Repeat each entry exactly.

§ DATASET RECORDS:
━━━━━━━━

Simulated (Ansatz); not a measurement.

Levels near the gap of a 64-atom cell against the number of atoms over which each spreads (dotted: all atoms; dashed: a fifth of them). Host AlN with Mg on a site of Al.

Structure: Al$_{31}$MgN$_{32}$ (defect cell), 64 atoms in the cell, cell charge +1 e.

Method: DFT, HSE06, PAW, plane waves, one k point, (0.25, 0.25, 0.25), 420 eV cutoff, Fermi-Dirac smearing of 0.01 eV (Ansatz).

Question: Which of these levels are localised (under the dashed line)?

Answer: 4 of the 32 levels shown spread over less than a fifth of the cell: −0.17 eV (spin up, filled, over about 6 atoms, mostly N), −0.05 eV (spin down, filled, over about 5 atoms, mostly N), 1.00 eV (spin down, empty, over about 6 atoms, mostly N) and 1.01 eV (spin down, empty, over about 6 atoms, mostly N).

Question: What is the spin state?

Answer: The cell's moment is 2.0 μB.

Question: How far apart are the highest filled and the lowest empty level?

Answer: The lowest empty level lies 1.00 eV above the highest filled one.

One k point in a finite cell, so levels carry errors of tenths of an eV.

━━━━━━━━

§ RESPONSE BOX:
Simulated (Ansatz); not a measurement.

Levels near the gap of a 64-atom cell against the number of atoms over which each spreads (dotted: all atoms; dashed: a fifth of them). Host AlN with Mg on a site of Al.

Structure: Al$_{31}$MgN$_{32}$ (defect cell), 64 atoms in the cell, cell charge +1 e.

Method: DFT, HSE06, PAW, plane waves, one k point, (0.25, 0.25, 0.25), 420 eV cutoff, Fermi-Dirac smearing of 0.01 eV (Ansatz).

Question: Which of these levels are localised (under the dashed line)?

Answer: 4 of the 32 levels shown spread over less than a fifth of the cell: −0.17 eV (spin up, filled, over about 6 atoms, mostly N), −0.05 eV (spin down, filled, over about 5 atoms, mostly N), 1.00 eV (spin down, empty, over about 6 atoms, mostly N) and 1.01 eV (spin down, empty, over about 6 atoms, mostly N).

Question: What is the spin state?

Answer: The cell's moment is 2.0 μB.

Question: How far apart are the highest filled and the lowest empty level?

Answer: The lowest empty level lies 1.00 eV above the highest filled one.

One k point in a finite cell, so levels carry errors of tenths of an eV.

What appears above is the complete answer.